#### RECORDS PROVIDED
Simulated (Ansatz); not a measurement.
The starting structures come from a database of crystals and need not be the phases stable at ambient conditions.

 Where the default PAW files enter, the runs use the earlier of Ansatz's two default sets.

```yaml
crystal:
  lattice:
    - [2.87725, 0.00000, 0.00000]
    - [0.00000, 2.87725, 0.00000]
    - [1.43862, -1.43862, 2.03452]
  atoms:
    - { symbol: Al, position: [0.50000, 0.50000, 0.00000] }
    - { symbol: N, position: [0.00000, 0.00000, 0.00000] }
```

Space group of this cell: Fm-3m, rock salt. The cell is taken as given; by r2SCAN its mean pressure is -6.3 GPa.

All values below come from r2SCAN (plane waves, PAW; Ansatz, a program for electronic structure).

#### REQUIRED ACTION
The data above should be reproduced in full and exactly.

#### YOUR SOLUTION
Simulated (Ansatz); not a measurement.
The starting structures come from a database of crystals and need not be the phases stable at ambient conditions.

 Where the default PAW files enter, the runs use the earlier of Ansatz's two default sets.

```yaml
crystal:
  lattice:
    - [2.87725, 0.00000, 0.00000]
    - [0.00000, 2.87725, 0.00000]
    - [1.43862, -1.43862, 2.03452]
  atoms:
    - { symbol: Al, position: [0.50000, 0.50000, 0.00000] }
    - { symbol: N, position: [0.00000, 0.00000, 0.00000] }
```

Space group of this cell: Fm-3m, rock salt. The cell is taken as given; by r2SCAN its mean pressure is -6.3 GPa.

All values below come from r2SCAN (plane waves, PAW; Ansatz, a program for electronic structure).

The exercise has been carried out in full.